Work request: Please give the data again exactly, with no line dropped.

Data section:
───
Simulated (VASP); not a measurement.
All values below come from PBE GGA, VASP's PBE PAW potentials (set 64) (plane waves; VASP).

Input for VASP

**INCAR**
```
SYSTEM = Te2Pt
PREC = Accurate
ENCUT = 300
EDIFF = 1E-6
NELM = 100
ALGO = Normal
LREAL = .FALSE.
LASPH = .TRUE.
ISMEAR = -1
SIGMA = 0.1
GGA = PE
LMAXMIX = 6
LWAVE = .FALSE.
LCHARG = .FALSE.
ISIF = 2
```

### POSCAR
───

Expected answer:
Simulated (VASP); not a measurement.
All values below come from PBE GGA, VASP's PBE PAW potentials (set 64) (plane waves; VASP).

Input for VASP

**INCAR**
```
SYSTEM = Te2Pt
PREC = Accurate
ENCUT = 300
EDIFF = 1E-6
NELM = 100
ALGO = Normal
LREAL = .FALSE.
LASPH = .TRUE.
ISMEAR = -1
SIGMA = 0.1
GGA = PE
LMAXMIX = 6
LWAVE = .FALSE.
LCHARG = .FALSE.
ISIF = 2
```

### POSCAR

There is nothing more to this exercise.